* Exercise
Your answer should be the lines from the start of the records through the line with "With the program's", copied word for word.

◆ ◆ ◆ ◆ ◆
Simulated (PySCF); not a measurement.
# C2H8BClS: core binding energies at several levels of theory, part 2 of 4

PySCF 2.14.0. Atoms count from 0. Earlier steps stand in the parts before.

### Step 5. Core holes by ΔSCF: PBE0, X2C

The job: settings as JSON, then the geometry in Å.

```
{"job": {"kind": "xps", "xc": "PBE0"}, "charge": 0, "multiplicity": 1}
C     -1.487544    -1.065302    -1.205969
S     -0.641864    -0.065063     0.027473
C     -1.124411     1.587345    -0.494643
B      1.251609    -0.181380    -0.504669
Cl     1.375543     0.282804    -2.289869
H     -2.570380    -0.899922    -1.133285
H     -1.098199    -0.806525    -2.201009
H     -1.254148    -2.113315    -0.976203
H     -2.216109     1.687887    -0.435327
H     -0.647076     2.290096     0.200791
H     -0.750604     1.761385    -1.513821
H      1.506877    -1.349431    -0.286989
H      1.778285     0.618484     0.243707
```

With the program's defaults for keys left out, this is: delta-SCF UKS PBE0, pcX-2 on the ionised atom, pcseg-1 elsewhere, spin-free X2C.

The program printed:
◆ ◆ ◆ ◆ ◆

* Exercise answer
Simulated (PySCF); not a measurement.
# C2H8BClS: core binding energies at several levels of theory, part 2 of 4

PySCF 2.14.0. Atoms count from 0. Earlier steps stand in the parts before.

### Step 5. Core holes by ΔSCF: PBE0, X2C

The job: settings as JSON, then the geometry in Å.

```
{"job": {"kind": "xps", "xc": "PBE0"}, "charge": 0, "multiplicity": 1}
C     -1.487544    -1.065302    -1.205969
S     -0.641864    -0.065063     0.027473
C     -1.124411     1.587345    -0.494643
B      1.251609    -0.181380    -0.504669
Cl     1.375543     0.282804    -2.289869
H     -2.570380    -0.899922    -1.133285
H     -1.098199    -0.806525    -2.201009
H     -1.254148    -2.113315    -0.976203
H     -2.216109     1.687887    -0.435327
H     -0.647076     2.290096     0.200791
H     -0.750604     1.761385    -1.513821
H      1.506877    -1.349431    -0.286989
H      1.778285     0.618484     0.243707
```

With the program's defaults for keys left out, this is: delta-SCF UKS PBE0, pcX-2 on the ionised atom, pcseg-1 elsewhere, spin-free X2C.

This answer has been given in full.